» Activity:
Look in the material below for the line holding "- Hill bulk". Set it down exactly, with each later line up to and including the line holding "- Highest zone-centre".

» Material supplied:
——

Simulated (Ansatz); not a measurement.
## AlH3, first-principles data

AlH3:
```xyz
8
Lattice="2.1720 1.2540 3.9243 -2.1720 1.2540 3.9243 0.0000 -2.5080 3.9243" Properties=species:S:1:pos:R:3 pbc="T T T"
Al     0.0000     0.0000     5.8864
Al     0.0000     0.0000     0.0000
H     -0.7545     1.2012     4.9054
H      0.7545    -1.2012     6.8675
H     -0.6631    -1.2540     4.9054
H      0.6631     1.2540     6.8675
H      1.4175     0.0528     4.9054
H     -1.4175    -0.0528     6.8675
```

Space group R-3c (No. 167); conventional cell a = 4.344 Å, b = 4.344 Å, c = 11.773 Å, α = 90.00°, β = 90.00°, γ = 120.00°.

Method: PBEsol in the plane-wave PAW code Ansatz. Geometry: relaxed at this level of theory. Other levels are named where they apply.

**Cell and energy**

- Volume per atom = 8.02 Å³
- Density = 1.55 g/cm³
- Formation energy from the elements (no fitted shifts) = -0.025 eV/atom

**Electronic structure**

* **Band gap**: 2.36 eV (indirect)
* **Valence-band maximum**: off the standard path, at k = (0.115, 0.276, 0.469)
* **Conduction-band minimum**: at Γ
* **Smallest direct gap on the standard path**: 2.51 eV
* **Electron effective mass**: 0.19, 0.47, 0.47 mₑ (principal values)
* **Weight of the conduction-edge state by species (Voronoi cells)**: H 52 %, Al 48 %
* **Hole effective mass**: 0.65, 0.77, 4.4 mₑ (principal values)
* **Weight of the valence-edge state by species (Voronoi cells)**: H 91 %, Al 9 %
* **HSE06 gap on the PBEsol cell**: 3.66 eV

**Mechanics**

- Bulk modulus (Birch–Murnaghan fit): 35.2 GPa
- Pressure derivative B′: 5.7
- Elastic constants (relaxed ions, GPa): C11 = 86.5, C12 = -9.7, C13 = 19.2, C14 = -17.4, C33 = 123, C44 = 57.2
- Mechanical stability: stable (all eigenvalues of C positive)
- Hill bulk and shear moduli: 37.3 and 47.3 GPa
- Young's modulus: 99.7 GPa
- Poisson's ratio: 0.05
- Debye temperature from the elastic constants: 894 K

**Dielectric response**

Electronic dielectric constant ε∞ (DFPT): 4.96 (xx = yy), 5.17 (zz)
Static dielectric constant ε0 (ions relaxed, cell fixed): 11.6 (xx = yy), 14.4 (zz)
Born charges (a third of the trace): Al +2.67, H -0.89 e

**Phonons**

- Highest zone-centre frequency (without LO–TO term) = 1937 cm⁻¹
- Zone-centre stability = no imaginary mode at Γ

——

» Response area:
- Hill bulk and shear moduli: 37.3 and 47.3 GPa
- Young's modulus: 99.7 GPa
- Poisson's ratio: 0.05
- Debye temperature from the elastic constants: 894 K

**Dielectric response**

Electronic dielectric constant ε∞ (DFPT): 4.96 (xx = yy), 5.17 (zz)
Static dielectric constant ε0 (ions relaxed, cell fixed): 11.6 (xx = yy), 14.4 (zz)
Born charges (a third of the trace): Al +2.67, H -0.89 e

**Phonons**

- Highest zone-centre frequency (without LO–TO term) = 1937 cm⁻¹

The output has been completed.